**DATA RECORDS:**
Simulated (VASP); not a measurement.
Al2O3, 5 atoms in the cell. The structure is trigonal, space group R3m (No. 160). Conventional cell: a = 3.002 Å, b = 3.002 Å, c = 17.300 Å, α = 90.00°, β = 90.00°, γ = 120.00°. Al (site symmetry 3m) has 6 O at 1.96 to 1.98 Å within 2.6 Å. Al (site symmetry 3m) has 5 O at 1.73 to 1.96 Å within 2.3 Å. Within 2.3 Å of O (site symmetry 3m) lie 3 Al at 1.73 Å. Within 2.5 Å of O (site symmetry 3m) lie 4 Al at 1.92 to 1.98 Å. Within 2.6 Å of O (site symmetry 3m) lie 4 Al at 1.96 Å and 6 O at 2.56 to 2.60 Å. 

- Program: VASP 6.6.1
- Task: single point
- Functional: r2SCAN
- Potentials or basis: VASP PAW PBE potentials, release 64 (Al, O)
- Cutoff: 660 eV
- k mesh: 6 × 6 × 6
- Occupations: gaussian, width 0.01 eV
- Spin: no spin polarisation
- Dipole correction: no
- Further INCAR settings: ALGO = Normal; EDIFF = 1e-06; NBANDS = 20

**TASK ITEM:** The complete material must be repeated exactly.

**TASK ANSWER:**
Simulated (VASP); not a measurement.
Al2O3, 5 atoms in the cell. The structure is trigonal, space group R3m (No. 160). Conventional cell: a = 3.002 Å, b = 3.002 Å, c = 17.300 Å, α = 90.00°, β = 90.00°, γ = 120.00°. Al (site symmetry 3m) has 6 O at 1.96 to 1.98 Å within 2.6 Å. Al (site symmetry 3m) has 5 O at 1.73 to 1.96 Å within 2.3 Å. Within 2.3 Å of O (site symmetry 3m) lie 3 Al at 1.73 Å. Within 2.5 Å of O (site symmetry 3m) lie 4 Al at 1.92 to 1.98 Å. Within 2.6 Å of O (site symmetry 3m) lie 4 Al at 1.96 Å and 6 O at 2.56 to 2.60 Å. 

- Program: VASP 6.6.1
- Task: single point
- Functional: r2SCAN
- Potentials or basis: VASP PAW PBE potentials, release 64 (Al, O)
- Cutoff: 660 eV
- k mesh: 6 × 6 × 6
- Occupations: gaussian, width 0.01 eV
- Spin: no spin polarisation
- Dipole correction: no
- Further INCAR settings: ALGO = Normal; EDIFF = 1e-06; NBANDS = 20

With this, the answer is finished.